▬▬▬▬▬▬▬▬▬▬

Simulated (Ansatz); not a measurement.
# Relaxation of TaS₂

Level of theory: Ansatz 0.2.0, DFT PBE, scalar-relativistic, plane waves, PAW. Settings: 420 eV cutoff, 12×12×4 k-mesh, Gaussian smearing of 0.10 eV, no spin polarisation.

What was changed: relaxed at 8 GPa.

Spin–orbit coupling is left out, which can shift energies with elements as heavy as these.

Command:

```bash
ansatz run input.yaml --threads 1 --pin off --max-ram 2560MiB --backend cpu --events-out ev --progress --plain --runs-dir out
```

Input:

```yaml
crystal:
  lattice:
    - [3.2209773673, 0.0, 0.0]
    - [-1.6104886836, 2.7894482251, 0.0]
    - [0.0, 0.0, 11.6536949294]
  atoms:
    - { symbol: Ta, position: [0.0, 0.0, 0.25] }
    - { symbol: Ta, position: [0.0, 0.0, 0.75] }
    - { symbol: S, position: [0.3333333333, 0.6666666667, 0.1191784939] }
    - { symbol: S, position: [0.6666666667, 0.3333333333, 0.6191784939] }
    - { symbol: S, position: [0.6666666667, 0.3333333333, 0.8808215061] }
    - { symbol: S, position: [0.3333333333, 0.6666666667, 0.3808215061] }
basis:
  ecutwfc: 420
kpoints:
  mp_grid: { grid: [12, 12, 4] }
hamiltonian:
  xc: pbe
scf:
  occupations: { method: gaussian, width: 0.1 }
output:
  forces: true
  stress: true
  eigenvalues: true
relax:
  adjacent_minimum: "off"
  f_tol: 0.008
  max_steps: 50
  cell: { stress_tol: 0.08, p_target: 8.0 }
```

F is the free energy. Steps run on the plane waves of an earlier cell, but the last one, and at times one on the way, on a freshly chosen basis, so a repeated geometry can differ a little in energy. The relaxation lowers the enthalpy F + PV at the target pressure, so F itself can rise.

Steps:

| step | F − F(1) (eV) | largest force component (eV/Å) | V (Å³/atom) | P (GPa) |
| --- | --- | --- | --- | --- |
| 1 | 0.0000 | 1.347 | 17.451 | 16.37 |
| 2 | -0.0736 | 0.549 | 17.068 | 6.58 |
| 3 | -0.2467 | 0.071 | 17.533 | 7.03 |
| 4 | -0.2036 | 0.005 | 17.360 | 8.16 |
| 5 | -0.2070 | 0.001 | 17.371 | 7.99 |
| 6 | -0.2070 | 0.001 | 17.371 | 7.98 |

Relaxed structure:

▬▬▬▬▬▬▬▬▬▬

The lines needed are the ones from the first line of the entries through the line that contains "17.371 | 7.98 |", given again without any change.

Simulated (Ansatz); not a measurement.
# Relaxation of TaS₂

Level of theory: Ansatz 0.2.0, DFT PBE, scalar-relativistic, plane waves, PAW. Settings: 420 eV cutoff, 12×12×4 k-mesh, Gaussian smearing of 0.10 eV, no spin polarisation.

What was changed: relaxed at 8 GPa.

Spin–orbit coupling is left out, which can shift energies with elements as heavy as these.

Command:

```bash
ansatz run input.yaml --threads 1 --pin off --max-ram 2560MiB --backend cpu --events-out ev --progress --plain --runs-dir out
```

Input:

```yaml
crystal:
  lattice:
    - [3.2209773673, 0.0, 0.0]
    - [-1.6104886836, 2.7894482251, 0.0]
    - [0.0, 0.0, 11.6536949294]
  atoms:
    - { symbol: Ta, position: [0.0, 0.0, 0.25] }
    - { symbol: Ta, position: [0.0, 0.0, 0.75] }
    - { symbol: S, position: [0.3333333333, 0.6666666667, 0.1191784939] }
    - { symbol: S, position: [0.6666666667, 0.3333333333, 0.6191784939] }
    - { symbol: S, position: [0.6666666667, 0.3333333333, 0.8808215061] }
    - { symbol: S, position: [0.3333333333, 0.6666666667, 0.3808215061] }
basis:
  ecutwfc: 420
kpoints:
  mp_grid: { grid: [12, 12, 4] }
hamiltonian:
  xc: pbe
scf:
  occupations: { method: gaussian, width: 0.1 }
output:
  forces: true
  stress: true
  eigenvalues: true
relax:
  adjacent_minimum: "off"
  f_tol: 0.008
  max_steps: 50
  cell: { stress_tol: 0.08, p_target: 8.0 }
```

F is the free energy. Steps run on the plane waves of an earlier cell, but the last one, and at times one on the way, on a freshly chosen basis, so a repeated geometry can differ a little in energy. The relaxation lowers the enthalpy F + PV at the target pressure, so F itself can rise.

Steps:

| step | F − F(1) (eV) | largest force component (eV/Å) | V (Å³/atom) | P (GPa) |
| --- | --- | --- | --- | --- |
| 1 | 0.0000 | 1.347 | 17.451 | 16.37 |
| 2 | -0.0736 | 0.549 | 17.068 | 6.58 |
| 3 | -0.2467 | 0.071 | 17.533 | 7.03 |
| 4 | -0.2036 | 0.005 | 17.360 | 8.16 |
| 5 | -0.2070 | 0.001 | 17.371 | 7.99 |
| 6 | -0.2070 | 0.001 | 17.371 | 7.98 |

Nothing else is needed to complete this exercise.